#### Work item
Please take the entries below from the first line through the line containing "Q: What happened in the run?" and repeat them exactly, leaving out everything after.

#### Records provided
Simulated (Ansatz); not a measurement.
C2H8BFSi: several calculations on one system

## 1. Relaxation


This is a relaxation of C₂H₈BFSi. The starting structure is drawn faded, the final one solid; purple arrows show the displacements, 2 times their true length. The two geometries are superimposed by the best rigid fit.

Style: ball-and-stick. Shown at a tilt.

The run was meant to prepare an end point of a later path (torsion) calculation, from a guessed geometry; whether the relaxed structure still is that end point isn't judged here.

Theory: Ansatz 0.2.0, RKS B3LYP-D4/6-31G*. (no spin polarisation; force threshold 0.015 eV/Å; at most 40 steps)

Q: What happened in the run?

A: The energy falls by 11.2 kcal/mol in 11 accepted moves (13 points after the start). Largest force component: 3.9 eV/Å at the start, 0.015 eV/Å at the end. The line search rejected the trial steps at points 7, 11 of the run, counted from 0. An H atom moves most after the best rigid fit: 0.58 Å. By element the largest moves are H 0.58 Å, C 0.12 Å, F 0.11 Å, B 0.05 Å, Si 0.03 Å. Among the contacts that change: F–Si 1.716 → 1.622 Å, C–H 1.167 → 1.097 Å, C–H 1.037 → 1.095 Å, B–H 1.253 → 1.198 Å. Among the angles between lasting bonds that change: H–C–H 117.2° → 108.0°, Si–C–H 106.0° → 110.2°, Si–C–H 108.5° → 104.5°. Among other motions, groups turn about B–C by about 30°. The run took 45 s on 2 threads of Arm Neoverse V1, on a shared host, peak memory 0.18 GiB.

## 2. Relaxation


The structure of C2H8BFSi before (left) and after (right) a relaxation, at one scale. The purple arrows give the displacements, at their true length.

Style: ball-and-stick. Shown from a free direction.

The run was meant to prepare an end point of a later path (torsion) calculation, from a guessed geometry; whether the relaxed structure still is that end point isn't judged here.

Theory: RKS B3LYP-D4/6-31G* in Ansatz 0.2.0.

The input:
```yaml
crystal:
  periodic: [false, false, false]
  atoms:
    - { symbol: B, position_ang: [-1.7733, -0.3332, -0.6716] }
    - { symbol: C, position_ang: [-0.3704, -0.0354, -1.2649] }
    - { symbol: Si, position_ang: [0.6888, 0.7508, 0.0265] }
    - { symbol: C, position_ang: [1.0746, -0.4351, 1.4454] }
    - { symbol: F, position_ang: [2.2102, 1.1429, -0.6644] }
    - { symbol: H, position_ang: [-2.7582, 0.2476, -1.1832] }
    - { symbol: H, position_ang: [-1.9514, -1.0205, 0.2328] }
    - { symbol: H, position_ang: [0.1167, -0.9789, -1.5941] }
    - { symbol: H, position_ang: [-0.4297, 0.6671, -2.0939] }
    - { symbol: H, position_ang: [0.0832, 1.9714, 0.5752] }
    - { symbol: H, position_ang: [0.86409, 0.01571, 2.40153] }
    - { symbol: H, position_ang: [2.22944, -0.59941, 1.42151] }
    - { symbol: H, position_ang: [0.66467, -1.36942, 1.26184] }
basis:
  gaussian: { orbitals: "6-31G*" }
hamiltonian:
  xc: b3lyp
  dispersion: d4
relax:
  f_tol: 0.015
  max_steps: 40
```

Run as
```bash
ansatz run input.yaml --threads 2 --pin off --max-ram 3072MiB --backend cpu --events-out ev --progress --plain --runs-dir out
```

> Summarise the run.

#### Result
Simulated (Ansatz); not a measurement.
C2H8BFSi: several calculations on one system

## 1. Relaxation


This is a relaxation of C₂H₈BFSi. The starting structure is drawn faded, the final one solid; purple arrows show the displacements, 2 times their true length. The two geometries are superimposed by the best rigid fit.

Style: ball-and-stick. Shown at a tilt.

The run was meant to prepare an end point of a later path (torsion) calculation, from a guessed geometry; whether the relaxed structure still is that end point isn't judged here.

Theory: Ansatz 0.2.0, RKS B3LYP-D4/6-31G*. (no spin polarisation; force threshold 0.015 eV/Å; at most 40 steps)

Q: What happened in the run?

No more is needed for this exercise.